---------- EXTRACTED INFORMATION ----------

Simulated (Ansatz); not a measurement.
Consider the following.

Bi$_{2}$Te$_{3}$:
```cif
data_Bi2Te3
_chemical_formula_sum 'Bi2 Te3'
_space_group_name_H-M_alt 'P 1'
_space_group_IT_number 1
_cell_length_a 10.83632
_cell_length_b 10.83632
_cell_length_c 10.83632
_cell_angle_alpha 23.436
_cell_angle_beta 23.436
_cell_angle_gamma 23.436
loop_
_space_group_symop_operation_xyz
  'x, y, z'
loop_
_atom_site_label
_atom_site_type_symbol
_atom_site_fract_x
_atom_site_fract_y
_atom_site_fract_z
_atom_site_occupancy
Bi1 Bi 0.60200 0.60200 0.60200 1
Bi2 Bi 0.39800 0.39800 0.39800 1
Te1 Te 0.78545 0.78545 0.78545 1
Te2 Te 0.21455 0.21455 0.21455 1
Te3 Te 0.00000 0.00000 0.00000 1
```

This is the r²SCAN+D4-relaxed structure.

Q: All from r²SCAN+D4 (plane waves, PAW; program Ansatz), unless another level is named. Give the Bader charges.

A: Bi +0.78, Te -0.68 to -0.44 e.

----------

Would you retype exactly the lines above, from the line with "This is the r²SCAN+D4-relaxed structure." to the line with "Q: All from", with both end lines kept and nothing more?

RESPONSE AREA ▸
This is the r²SCAN+D4-relaxed structure.

Q: All from r²SCAN+D4 (plane waves, PAW; program Ansatz), unless another level is named. Give the Bader charges.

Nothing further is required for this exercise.